> WORK REQUEST
Reproduce the records exactly through the line with "0.06 | 4.53 |".

> SUPPLIED RECORDS
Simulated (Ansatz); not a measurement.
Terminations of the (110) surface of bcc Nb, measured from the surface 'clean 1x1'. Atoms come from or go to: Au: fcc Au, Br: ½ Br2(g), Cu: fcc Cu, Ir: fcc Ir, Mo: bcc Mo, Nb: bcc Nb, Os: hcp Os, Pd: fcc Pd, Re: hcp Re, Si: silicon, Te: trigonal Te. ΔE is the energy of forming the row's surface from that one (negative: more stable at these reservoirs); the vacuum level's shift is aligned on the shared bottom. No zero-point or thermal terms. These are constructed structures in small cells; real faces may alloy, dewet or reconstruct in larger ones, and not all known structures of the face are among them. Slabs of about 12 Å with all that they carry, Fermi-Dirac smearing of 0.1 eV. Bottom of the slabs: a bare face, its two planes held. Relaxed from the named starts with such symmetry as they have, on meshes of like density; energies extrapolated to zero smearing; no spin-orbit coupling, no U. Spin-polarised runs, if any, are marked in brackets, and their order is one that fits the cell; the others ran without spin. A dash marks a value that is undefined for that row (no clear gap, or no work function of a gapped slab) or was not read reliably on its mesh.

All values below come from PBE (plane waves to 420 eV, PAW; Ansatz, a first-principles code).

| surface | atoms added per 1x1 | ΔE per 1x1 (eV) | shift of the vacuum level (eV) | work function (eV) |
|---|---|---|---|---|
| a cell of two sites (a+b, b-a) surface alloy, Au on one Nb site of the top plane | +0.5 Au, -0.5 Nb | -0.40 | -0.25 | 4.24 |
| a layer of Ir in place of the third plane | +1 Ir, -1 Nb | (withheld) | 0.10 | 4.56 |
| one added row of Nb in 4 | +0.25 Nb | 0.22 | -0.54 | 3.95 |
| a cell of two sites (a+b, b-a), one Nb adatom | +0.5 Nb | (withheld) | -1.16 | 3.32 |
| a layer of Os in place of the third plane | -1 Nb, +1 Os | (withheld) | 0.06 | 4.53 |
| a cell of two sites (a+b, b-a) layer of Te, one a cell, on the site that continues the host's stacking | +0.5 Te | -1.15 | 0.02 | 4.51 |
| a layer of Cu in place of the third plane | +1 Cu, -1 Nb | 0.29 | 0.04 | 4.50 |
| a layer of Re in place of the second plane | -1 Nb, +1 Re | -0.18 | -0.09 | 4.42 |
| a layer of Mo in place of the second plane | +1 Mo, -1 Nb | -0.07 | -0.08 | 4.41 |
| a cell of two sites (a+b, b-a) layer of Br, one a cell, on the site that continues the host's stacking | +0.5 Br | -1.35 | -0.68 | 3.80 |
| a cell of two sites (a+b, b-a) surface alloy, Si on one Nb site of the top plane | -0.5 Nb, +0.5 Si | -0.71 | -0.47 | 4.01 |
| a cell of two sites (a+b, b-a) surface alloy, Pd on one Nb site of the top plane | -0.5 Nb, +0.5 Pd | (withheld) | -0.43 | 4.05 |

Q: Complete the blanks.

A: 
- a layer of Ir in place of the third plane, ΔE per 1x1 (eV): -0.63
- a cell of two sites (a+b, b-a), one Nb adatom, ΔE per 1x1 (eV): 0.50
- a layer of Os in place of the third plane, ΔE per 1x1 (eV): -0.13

> EXERCISE RESULT
Simulated (Ansatz); not a measurement.
Terminations of the (110) surface of bcc Nb, measured from the surface 'clean 1x1'. Atoms come from or go to: Au: fcc Au, Br: ½ Br2(g), Cu: fcc Cu, Ir: fcc Ir, Mo: bcc Mo, Nb: bcc Nb, Os: hcp Os, Pd: fcc Pd, Re: hcp Re, Si: silicon, Te: trigonal Te. ΔE is the energy of forming the row's surface from that one (negative: more stable at these reservoirs); the vacuum level's shift is aligned on the shared bottom. No zero-point or thermal terms. These are constructed structures in small cells; real faces may alloy, dewet or reconstruct in larger ones, and not all known structures of the face are among them. Slabs of about 12 Å with all that they carry, Fermi-Dirac smearing of 0.1 eV. Bottom of the slabs: a bare face, its two planes held. Relaxed from the named starts with such symmetry as they have, on meshes of like density; energies extrapolated to zero smearing; no spin-orbit coupling, no U. Spin-polarised runs, if any, are marked in brackets, and their order is one that fits the cell; the others ran without spin. A dash marks a value that is undefined for that row (no clear gap, or no work function of a gapped slab) or was not read reliably on its mesh.

All values below come from PBE (plane waves to 420 eV, PAW; Ansatz, a first-principles code).

| surface | atoms added per 1x1 | ΔE per 1x1 (eV) | shift of the vacuum level (eV) | work function (eV) |
|---|---|---|---|---|
| a cell of two sites (a+b, b-a) surface alloy, Au on one Nb site of the top plane | +0.5 Au, -0.5 Nb | -0.40 | -0.25 | 4.24 |
| a layer of Ir in place of the third plane | +1 Ir, -1 Nb | (withheld) | 0.10 | 4.56 |
| one added row of Nb in 4 | +0.25 Nb | 0.22 | -0.54 | 3.95 |
| a cell of two sites (a+b, b-a), one Nb adatom | +0.5 Nb | (withheld) | -1.16 | 3.32 |
| a layer of Os in place of the third plane | -1 Nb, +1 Os | (withheld) | 0.06 | 4.53 |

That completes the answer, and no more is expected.